__Information given__
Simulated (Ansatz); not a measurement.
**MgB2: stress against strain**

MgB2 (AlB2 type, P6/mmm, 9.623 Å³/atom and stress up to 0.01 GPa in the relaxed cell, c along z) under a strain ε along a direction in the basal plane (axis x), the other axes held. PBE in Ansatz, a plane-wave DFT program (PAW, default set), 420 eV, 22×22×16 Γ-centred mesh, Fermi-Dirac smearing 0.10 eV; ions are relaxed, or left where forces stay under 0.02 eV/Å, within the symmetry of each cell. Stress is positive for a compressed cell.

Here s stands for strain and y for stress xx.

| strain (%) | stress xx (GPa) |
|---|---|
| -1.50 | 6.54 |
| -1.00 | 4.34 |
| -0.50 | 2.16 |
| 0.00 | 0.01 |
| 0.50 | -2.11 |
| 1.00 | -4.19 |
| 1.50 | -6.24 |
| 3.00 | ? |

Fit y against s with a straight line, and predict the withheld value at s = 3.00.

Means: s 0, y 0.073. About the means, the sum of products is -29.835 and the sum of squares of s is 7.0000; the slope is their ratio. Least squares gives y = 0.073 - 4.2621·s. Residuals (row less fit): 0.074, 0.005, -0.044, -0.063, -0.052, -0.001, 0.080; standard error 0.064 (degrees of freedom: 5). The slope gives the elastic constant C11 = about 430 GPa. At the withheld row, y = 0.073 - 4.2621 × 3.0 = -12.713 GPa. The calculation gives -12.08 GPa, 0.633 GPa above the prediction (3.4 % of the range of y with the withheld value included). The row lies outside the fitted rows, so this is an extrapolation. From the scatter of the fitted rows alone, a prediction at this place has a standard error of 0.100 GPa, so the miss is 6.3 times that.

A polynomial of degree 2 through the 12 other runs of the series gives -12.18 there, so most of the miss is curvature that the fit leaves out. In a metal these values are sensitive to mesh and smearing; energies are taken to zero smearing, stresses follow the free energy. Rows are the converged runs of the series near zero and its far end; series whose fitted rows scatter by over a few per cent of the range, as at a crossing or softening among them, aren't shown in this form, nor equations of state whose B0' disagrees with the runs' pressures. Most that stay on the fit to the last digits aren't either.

__Work request__
Retype, exactly and in full, the listing from its first line to the one holding "-1.50 | 6.54 |", both included.

__Reply__
Simulated (Ansatz); not a measurement.
**MgB2: stress against strain**

MgB2 (AlB2 type, P6/mmm, 9.623 Å³/atom and stress up to 0.01 GPa in the relaxed cell, c along z) under a strain ε along a direction in the basal plane (axis x), the other axes held. PBE in Ansatz, a plane-wave DFT program (PAW, default set), 420 eV, 22×22×16 Γ-centred mesh, Fermi-Dirac smearing 0.10 eV; ions are relaxed, or left where forces stay under 0.02 eV/Å, within the symmetry of each cell. Stress is positive for a compressed cell.

Here s stands for strain and y for stress xx.

| strain (%) | stress xx (GPa) |
|---|---|
| -1.50 | 6.54 |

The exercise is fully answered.